Data to examine:
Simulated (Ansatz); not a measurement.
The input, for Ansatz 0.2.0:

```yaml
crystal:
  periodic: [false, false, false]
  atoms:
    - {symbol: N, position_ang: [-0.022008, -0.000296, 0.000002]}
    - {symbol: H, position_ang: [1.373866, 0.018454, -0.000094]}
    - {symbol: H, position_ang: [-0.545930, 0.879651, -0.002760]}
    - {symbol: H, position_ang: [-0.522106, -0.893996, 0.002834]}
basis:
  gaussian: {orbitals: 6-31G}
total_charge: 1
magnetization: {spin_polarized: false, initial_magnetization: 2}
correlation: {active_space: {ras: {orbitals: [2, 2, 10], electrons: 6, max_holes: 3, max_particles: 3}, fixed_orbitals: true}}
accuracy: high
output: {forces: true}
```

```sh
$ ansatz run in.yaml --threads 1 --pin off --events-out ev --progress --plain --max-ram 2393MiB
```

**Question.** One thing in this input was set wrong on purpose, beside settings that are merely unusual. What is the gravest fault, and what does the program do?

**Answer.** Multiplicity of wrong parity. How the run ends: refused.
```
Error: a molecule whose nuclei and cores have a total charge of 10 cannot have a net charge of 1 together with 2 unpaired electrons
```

Work task: Retype the material. Keep it exact.

Task solution:
Simulated (Ansatz); not a measurement.
The input, for Ansatz 0.2.0:

```yaml
crystal:
  periodic: [false, false, false]
  atoms:
    - {symbol: N, position_ang: [-0.022008, -0.000296, 0.000002]}
    - {symbol: H, position_ang: [1.373866, 0.018454, -0.000094]}
    - {symbol: H, position_ang: [-0.545930, 0.879651, -0.002760]}
    - {symbol: H, position_ang: [-0.522106, -0.893996, 0.002834]}
basis:
  gaussian: {orbitals: 6-31G}
total_charge: 1
magnetization: {spin_polarized: false, initial_magnetization: 2}
correlation: {active_space: {ras: {orbitals: [2, 2, 10], electrons: 6, max_holes: 3, max_particles: 3}, fixed_orbitals: true}}
accuracy: high
output: {forces: true}
```

```sh
$ ansatz run in.yaml --threads 1 --pin off --events-out ev --progress --plain --max-ram 2393MiB
```

**Question.** One thing in this input was set wrong on purpose, beside settings that are merely unusual. What is the gravest fault, and what does the program do?

**Answer.** Multiplicity of wrong parity. How the run ends: refused.
```
Error: a molecule whose nuclei and cores have a total charge of 10 cannot have a net charge of 1 together with 2 unpaired electrons
```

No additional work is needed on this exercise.